◆ Activity
Retype the whole listing below precisely.

╭─ Provided material

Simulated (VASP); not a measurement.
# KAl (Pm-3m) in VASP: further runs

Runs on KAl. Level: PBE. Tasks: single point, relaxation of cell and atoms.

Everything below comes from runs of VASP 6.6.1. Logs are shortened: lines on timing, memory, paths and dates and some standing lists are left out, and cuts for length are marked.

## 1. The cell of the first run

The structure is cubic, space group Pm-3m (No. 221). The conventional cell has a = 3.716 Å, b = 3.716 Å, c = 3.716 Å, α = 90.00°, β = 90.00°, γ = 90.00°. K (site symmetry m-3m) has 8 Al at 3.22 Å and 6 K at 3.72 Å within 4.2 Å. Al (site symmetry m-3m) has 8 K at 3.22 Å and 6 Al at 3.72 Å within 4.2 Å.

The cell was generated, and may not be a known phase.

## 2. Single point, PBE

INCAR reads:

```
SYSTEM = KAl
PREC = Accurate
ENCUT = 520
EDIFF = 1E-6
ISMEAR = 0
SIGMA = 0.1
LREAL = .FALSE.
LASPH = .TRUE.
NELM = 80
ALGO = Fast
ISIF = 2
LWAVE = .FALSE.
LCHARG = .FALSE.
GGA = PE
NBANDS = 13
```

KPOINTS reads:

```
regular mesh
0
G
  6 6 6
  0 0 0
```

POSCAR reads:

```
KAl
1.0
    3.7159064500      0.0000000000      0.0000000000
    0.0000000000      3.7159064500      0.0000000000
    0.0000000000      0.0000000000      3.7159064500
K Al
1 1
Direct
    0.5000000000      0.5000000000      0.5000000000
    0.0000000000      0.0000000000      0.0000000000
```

╰─

◆ Problem solution
Simulated (VASP); not a measurement.
# KAl (Pm-3m) in VASP: further runs

Runs on KAl. Level: PBE. Tasks: single point, relaxation of cell and atoms.

Everything below comes from runs of VASP 6.6.1. Logs are shortened: lines on timing, memory, paths and dates and some standing lists are left out, and cuts for length are marked.

## 1. The cell of the first run

The structure is cubic, space group Pm-3m (No. 221). The conventional cell has a = 3.716 Å, b = 3.716 Å, c = 3.716 Å, α = 90.00°, β = 90.00°, γ = 90.00°. K (site symmetry m-3m) has 8 Al at 3.22 Å and 6 K at 3.72 Å within 4.2 Å. Al (site symmetry m-3m) has 8 K at 3.22 Å and 6 Al at 3.72 Å within 4.2 Å.

The cell was generated, and may not be a known phase.

## 2. Single point, PBE

INCAR reads:

```
SYSTEM = KAl
PREC = Accurate
ENCUT = 520
EDIFF = 1E-6
ISMEAR = 0
SIGMA = 0.1
LREAL = .FALSE.
LASPH = .TRUE.
NELM = 80
ALGO = Fast
ISIF = 2
LWAVE = .FALSE.
LCHARG = .FALSE.
GGA = PE
NBANDS = 13
```

KPOINTS reads:

```
regular mesh
0
G
  6 6 6
  0 0 0
```

POSCAR reads:

```
KAl
1.0
    3.7159064500      0.0000000000      0.0000000000
    0.0000000000      3.7159064500      0.0000000000
    0.0000000000      0.0000000000      3.7159064500
K Al
1 1
Direct
    0.5000000000      0.5000000000      0.5000000000
    0.0000000000      0.0000000000      0.0000000000
```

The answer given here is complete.